(RECORDS SHOWN begins)

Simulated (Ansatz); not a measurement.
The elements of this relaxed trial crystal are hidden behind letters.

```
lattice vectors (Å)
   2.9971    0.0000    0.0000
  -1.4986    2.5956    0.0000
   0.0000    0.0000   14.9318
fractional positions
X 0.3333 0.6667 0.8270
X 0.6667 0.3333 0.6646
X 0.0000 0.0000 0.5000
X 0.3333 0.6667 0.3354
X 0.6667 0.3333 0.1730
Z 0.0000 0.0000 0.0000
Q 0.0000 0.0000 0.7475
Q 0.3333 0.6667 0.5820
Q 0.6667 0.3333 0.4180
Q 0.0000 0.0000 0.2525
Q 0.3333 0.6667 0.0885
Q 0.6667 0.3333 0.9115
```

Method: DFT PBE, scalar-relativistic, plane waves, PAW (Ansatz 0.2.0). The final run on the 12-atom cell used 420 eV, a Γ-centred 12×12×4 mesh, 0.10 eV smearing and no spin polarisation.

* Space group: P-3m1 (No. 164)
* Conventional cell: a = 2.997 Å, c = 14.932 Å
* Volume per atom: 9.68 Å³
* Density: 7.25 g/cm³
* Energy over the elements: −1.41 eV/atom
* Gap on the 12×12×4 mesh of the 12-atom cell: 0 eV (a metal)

(RECORDS SHOWN ends)

### REQUIREMENT
This exercise needs each record retyped exactly as shown.

### ANSWER AREA
Simulated (Ansatz); not a measurement.
The elements of this relaxed trial crystal are hidden behind letters.

```
lattice vectors (Å)
   2.9971    0.0000    0.0000
  -1.4986    2.5956    0.0000
   0.0000    0.0000   14.9318
fractional positions
X 0.3333 0.6667 0.8270
X 0.6667 0.3333 0.6646
X 0.0000 0.0000 0.5000
X 0.3333 0.6667 0.3354
X 0.6667 0.3333 0.1730
Z 0.0000 0.0000 0.0000
Q 0.0000 0.0000 0.7475
Q 0.3333 0.6667 0.5820
Q 0.6667 0.3333 0.4180
Q 0.0000 0.0000 0.2525
Q 0.3333 0.6667 0.0885
Q 0.6667 0.3333 0.9115
```

Method: DFT PBE, scalar-relativistic, plane waves, PAW (Ansatz 0.2.0). The final run on the 12-atom cell used 420 eV, a Γ-centred 12×12×4 mesh, 0.10 eV smearing and no spin polarisation.

* Space group: P-3m1 (No. 164)
* Conventional cell: a = 2.997 Å, c = 14.932 Å
* Volume per atom: 9.68 Å³
* Density: 7.25 g/cm³
* Energy over the elements: −1.41 eV/atom
* Gap on the 12×12×4 mesh of the 12-atom cell: 0 eV (a metal)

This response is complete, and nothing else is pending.